Exactly as they stand, write out all of the entries again.

[Start of section]

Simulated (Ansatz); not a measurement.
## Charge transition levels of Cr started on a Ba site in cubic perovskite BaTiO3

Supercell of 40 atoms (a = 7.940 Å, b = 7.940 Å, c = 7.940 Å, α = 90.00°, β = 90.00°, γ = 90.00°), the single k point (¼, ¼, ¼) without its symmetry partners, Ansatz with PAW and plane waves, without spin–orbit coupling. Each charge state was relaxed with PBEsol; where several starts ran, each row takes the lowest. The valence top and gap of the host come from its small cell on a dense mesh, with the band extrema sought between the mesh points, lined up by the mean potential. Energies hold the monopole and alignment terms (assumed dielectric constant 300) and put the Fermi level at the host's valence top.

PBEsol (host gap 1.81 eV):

[End of section]

■ Task answer
Simulated (Ansatz); not a measurement.
## Charge transition levels of Cr started on a Ba site in cubic perovskite BaTiO3

Supercell of 40 atoms (a = 7.940 Å, b = 7.940 Å, c = 7.940 Å, α = 90.00°, β = 90.00°, γ = 90.00°), the single k point (¼, ¼, ¼) without its symmetry partners, Ansatz with PAW and plane waves, without spin–orbit coupling. Each charge state was relaxed with PBEsol; where several starts ran, each row takes the lowest. The valence top and gap of the host come from its small cell on a dense mesh, with the band extrema sought between the mesh points, lined up by the mean potential. Energies hold the monopole and alignment terms (assumed dielectric constant 300) and put the Fermi level at the host's valence top.

PBEsol (host gap 1.81 eV):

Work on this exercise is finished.